### WORK TASK
Repeat the records below word for word.

### LISTED ENTRIES
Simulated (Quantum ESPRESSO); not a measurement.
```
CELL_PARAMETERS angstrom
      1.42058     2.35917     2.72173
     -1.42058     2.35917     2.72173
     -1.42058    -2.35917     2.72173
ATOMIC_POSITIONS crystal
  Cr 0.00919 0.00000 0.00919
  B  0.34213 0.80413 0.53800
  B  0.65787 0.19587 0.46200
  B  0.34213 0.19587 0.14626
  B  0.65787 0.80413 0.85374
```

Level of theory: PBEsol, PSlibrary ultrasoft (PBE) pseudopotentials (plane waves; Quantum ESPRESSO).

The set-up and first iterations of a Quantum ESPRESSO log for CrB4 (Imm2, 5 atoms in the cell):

### TASK ANSWER
Simulated (Quantum ESPRESSO); not a measurement.
```
CELL_PARAMETERS angstrom
      1.42058     2.35917     2.72173
     -1.42058     2.35917     2.72173
     -1.42058    -2.35917     2.72173
ATOMIC_POSITIONS crystal
  Cr 0.00919 0.00000 0.00919
  B  0.34213 0.80413 0.53800
  B  0.65787 0.19587 0.46200
  B  0.34213 0.19587 0.14626
  B  0.65787 0.80413 0.85374
```

Level of theory: PBEsol, PSlibrary ultrasoft (PBE) pseudopotentials (plane waves; Quantum ESPRESSO).

The set-up and first iterations of a Quantum ESPRESSO log for CrB4 (Imm2, 5 atoms in the cell):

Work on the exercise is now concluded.